-- EXCERPTED DATA follows --

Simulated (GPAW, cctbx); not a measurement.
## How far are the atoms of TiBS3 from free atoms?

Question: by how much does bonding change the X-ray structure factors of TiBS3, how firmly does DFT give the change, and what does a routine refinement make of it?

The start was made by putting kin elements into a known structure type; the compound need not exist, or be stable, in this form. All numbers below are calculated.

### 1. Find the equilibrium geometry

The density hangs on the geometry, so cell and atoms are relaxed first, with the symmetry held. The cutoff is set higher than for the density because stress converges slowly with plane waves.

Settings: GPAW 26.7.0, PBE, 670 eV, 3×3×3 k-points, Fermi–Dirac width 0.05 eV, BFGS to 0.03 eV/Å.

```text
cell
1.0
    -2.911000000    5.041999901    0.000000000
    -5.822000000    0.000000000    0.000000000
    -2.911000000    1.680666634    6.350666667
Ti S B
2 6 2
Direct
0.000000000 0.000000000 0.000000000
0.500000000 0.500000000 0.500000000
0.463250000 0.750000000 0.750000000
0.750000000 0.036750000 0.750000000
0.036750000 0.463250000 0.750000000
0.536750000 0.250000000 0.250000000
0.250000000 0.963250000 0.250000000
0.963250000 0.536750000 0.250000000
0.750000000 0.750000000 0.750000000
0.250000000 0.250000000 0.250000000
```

-- EXCERPTED DATA concluded --

◆ **ACTION ITEM**
From the records above, reproduce exactly the lines from the one with "The start was" to the one with "### 1. Find the equilibrium geometry", both included, and no others.

◆ **EXERCISE OUTPUT**
The start was made by putting kin elements into a known structure type; the compound need not exist, or be stable, in this form. All numbers below are calculated.

### 1. Find the equilibrium geometry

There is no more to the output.